● TASK ITEM:
Write out the listing below exactly, beginning at its first line and ending with the line that contains "6.27 | +0.017 |".

● SUPPLIED MATERIAL:
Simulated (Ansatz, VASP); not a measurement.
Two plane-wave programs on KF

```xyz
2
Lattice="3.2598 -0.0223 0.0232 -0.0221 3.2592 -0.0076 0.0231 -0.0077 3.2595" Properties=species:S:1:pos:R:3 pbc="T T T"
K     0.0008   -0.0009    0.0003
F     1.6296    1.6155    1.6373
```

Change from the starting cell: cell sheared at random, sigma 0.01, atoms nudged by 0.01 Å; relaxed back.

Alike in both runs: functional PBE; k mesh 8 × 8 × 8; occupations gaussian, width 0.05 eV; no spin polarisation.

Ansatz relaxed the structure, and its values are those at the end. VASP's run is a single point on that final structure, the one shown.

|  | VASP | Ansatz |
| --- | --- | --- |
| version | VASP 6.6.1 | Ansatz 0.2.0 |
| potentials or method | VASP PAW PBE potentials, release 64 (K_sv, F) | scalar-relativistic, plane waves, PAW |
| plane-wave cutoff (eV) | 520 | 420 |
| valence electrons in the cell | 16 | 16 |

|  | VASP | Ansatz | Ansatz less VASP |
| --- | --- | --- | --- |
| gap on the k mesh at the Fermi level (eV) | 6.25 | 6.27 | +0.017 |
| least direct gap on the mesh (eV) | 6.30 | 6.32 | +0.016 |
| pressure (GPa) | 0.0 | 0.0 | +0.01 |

● YOUR RESPONSE:
Simulated (Ansatz, VASP); not a measurement.
Two plane-wave programs on KF

```xyz
2
Lattice="3.2598 -0.0223 0.0232 -0.0221 3.2592 -0.0076 0.0231 -0.0077 3.2595" Properties=species:S:1:pos:R:3 pbc="T T T"
K     0.0008   -0.0009    0.0003
F     1.6296    1.6155    1.6373
```

Change from the starting cell: cell sheared at random, sigma 0.01, atoms nudged by 0.01 Å; relaxed back.

Alike in both runs: functional PBE; k mesh 8 × 8 × 8; occupations gaussian, width 0.05 eV; no spin polarisation.

Ansatz relaxed the structure, and its values are those at the end. VASP's run is a single point on that final structure, the one shown.

|  | VASP | Ansatz |
| --- | --- | --- |
| version | VASP 6.6.1 | Ansatz 0.2.0 |
| potentials or method | VASP PAW PBE potentials, release 64 (K_sv, F) | scalar-relativistic, plane waves, PAW |
| plane-wave cutoff (eV) | 520 | 420 |
| valence electrons in the cell | 16 | 16 |

|  | VASP | Ansatz | Ansatz less VASP |
| --- | --- | --- | --- |
| gap on the k mesh at the Fermi level (eV) | 6.25 | 6.27 | +0.017 |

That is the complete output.